- _WORK INSTRUCTION_:
For the entries that follow, restate word for word the line containing "- k-points at the start of the run: 51", the line containing "- Spin: collinear", and every line that lies between them.

-- RECORDS SUPPLIED follows --
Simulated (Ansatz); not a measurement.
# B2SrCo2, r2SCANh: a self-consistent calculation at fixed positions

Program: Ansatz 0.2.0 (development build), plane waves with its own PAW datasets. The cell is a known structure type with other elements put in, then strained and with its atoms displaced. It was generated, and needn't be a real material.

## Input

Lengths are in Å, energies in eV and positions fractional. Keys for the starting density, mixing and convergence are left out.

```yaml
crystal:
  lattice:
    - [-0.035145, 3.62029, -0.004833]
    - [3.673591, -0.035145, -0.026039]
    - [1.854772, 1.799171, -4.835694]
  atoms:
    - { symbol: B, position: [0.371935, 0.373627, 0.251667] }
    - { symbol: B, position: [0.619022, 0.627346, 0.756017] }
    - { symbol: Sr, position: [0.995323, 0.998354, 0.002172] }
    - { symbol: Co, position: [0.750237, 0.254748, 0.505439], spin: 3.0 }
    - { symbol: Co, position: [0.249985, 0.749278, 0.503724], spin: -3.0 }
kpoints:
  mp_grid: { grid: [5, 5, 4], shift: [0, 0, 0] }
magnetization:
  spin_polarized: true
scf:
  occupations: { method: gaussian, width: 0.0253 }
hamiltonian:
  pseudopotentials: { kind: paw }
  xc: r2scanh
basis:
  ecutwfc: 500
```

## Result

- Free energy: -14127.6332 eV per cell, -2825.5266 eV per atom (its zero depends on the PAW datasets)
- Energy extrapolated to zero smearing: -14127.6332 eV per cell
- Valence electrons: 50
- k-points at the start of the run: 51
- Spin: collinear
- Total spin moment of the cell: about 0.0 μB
-- RECORDS SUPPLIED concluded --

- _YOUR RESPONSE_:
- k-points at the start of the run: 51
- Spin: collinear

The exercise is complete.